Down to the last line, set the entries down again exactly.

Top of ENTRIES PROVIDED

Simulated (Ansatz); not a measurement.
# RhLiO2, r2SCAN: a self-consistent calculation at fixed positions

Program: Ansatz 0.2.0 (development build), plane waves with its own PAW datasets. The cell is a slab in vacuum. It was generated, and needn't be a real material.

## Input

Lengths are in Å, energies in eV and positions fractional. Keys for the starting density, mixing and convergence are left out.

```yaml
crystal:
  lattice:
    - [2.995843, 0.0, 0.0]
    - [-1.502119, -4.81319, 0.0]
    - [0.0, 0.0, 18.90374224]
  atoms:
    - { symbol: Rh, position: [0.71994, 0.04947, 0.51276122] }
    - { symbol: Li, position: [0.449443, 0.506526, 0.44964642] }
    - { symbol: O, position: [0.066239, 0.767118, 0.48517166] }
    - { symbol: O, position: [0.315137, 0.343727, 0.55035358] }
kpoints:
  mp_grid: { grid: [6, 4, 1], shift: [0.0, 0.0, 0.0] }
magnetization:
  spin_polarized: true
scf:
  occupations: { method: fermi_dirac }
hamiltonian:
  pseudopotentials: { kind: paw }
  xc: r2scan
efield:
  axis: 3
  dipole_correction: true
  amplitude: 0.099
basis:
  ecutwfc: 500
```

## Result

Bottom of ENTRIES PROVIDED

TASK SOLUTION:
Simulated (Ansatz); not a measurement.
# RhLiO2, r2SCAN: a self-consistent calculation at fixed positions

Program: Ansatz 0.2.0 (development build), plane waves with its own PAW datasets. The cell is a slab in vacuum. It was generated, and needn't be a real material.

## Input

Lengths are in Å, energies in eV and positions fractional. Keys for the starting density, mixing and convergence are left out.

```yaml
crystal:
  lattice:
    - [2.995843, 0.0, 0.0]
    - [-1.502119, -4.81319, 0.0]
    - [0.0, 0.0, 18.90374224]
  atoms:
    - { symbol: Rh, position: [0.71994, 0.04947, 0.51276122] }
    - { symbol: Li, position: [0.449443, 0.506526, 0.44964642] }
    - { symbol: O, position: [0.066239, 0.767118, 0.48517166] }
    - { symbol: O, position: [0.315137, 0.343727, 0.55035358] }
kpoints:
  mp_grid: { grid: [6, 4, 1], shift: [0.0, 0.0, 0.0] }
magnetization:
  spin_polarized: true
scf:
  occupations: { method: fermi_dirac }
hamiltonian:
  pseudopotentials: { kind: paw }
  xc: r2scan
efield:
  axis: 3
  dipole_correction: true
  amplitude: 0.099
basis:
  ecutwfc: 500
```

## Result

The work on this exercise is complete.